## Assigned task:
Give again the lines of the data from its first line through the line with "CeCdPt: ion backscattering". Change nothing.

*** Material shown ***

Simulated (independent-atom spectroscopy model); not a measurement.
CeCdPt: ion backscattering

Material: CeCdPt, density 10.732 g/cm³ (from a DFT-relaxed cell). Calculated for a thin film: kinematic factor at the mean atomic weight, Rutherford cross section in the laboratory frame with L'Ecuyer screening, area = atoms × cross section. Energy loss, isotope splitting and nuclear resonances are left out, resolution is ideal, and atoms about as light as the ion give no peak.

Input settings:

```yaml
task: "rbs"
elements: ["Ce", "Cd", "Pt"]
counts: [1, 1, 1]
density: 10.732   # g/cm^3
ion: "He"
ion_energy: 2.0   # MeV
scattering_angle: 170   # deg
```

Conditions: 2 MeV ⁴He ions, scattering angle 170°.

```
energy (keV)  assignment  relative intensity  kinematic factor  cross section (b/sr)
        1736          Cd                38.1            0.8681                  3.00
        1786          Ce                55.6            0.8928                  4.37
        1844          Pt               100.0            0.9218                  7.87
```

*** End of Material shown ***

## Task output:
Simulated (independent-atom spectroscopy model); not a measurement.
CeCdPt: ion backscattering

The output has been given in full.